# [TASK ITEM]
Below are some entries. Repeat exactly the lines from the one with "181.9 cm⁻¹: 10.92;" through the one with "q(vib) and H(0)", and only those.

--- EXCERPTED DATA Enclosed Below ---

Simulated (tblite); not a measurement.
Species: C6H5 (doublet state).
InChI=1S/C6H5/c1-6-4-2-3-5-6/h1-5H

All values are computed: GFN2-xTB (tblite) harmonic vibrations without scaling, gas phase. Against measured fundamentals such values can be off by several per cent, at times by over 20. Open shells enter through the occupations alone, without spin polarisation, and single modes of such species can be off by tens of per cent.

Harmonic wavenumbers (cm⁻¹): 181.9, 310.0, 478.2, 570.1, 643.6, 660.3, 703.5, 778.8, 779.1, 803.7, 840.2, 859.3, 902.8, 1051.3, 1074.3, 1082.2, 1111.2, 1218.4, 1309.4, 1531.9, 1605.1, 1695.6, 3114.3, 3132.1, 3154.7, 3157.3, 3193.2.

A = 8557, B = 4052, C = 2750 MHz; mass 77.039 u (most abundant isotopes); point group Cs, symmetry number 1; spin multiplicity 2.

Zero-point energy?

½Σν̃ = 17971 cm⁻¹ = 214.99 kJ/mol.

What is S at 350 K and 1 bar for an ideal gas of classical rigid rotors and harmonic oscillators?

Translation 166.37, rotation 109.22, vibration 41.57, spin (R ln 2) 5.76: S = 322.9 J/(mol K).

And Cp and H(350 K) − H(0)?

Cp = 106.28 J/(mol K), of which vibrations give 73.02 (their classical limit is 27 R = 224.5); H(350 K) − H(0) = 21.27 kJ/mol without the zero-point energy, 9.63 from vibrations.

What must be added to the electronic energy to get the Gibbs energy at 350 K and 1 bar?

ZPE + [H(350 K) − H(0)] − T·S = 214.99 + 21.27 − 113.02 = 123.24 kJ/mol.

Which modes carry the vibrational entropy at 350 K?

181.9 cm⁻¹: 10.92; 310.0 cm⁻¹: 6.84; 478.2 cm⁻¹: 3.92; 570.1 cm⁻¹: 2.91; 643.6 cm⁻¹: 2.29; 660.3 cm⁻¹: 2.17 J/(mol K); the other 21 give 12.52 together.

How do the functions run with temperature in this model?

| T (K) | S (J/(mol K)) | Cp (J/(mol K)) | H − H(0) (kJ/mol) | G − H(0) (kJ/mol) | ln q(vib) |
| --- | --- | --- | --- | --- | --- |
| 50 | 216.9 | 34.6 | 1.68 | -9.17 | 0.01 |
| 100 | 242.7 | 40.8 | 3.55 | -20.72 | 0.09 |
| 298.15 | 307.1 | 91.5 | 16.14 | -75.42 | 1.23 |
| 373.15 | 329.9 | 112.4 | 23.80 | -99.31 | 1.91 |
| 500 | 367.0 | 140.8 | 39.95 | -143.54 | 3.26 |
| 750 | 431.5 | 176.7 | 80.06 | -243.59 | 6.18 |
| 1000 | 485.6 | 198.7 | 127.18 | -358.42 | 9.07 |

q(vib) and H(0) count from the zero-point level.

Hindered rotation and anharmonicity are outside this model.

--- End of Enclosed EXCERPTED DATA ---

# [WRITTEN REPLY]
181.9 cm⁻¹: 10.92; 310.0 cm⁻¹: 6.84; 478.2 cm⁻¹: 3.92; 570.1 cm⁻¹: 2.91; 643.6 cm⁻¹: 2.29; 660.3 cm⁻¹: 2.17 J/(mol K); the other 21 give 12.52 together.

How do the functions run with temperature in this model?

| T (K) | S (J/(mol K)) | Cp (J/(mol K)) | H − H(0) (kJ/mol) | G − H(0) (kJ/mol) | ln q(vib) |
| --- | --- | --- | --- | --- | --- |
| 50 | 216.9 | 34.6 | 1.68 | -9.17 | 0.01 |
| 100 | 242.7 | 40.8 | 3.55 | -20.72 | 0.09 |
| 298.15 | 307.1 | 91.5 | 16.14 | -75.42 | 1.23 |
| 373.15 | 329.9 | 112.4 | 23.80 | -99.31 | 1.91 |
| 500 | 367.0 | 140.8 | 39.95 | -143.54 | 3.26 |
| 750 | 431.5 | 176.7 | 80.06 | -243.59 | 6.18 |
| 1000 | 485.6 | 198.7 | 127.18 | -358.42 | 9.07 |

q(vib) and H(0) count from the zero-point level.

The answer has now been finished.